BRIEF: Reproduce exactly the lines that run from the start of the records below to the line with "All values below", inclusive.

RECORDS SUPPLIED:
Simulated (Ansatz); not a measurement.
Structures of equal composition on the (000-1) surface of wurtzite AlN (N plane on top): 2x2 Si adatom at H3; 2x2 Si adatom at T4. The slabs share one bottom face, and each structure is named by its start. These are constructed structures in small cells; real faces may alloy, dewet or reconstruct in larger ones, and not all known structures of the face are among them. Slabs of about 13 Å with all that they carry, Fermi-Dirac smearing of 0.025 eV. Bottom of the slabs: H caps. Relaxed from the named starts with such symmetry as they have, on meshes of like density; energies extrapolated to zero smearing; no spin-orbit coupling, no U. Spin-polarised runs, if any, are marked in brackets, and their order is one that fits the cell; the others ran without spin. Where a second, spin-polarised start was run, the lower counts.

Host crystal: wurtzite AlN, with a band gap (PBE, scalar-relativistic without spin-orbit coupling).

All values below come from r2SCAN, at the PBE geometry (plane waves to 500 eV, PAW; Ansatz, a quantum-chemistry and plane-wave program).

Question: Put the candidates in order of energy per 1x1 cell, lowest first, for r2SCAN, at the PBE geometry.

REPLY:
Simulated (Ansatz); not a measurement.
Structures of equal composition on the (000-1) surface of wurtzite AlN (N plane on top): 2x2 Si adatom at H3; 2x2 Si adatom at T4. The slabs share one bottom face, and each structure is named by its start. These are constructed structures in small cells; real faces may alloy, dewet or reconstruct in larger ones, and not all known structures of the face are among them. Slabs of about 13 Å with all that they carry, Fermi-Dirac smearing of 0.025 eV. Bottom of the slabs: H caps. Relaxed from the named starts with such symmetry as they have, on meshes of like density; energies extrapolated to zero smearing; no spin-orbit coupling, no U. Spin-polarised runs, if any, are marked in brackets, and their order is one that fits the cell; the others ran without spin. Where a second, spin-polarised start was run, the lower counts.

Host crystal: wurtzite AlN, with a band gap (PBE, scalar-relativistic without spin-orbit coupling).

All values below come from r2SCAN, at the PBE geometry (plane waves to 500 eV, PAW; Ansatz, a quantum-chemistry and plane-wave program).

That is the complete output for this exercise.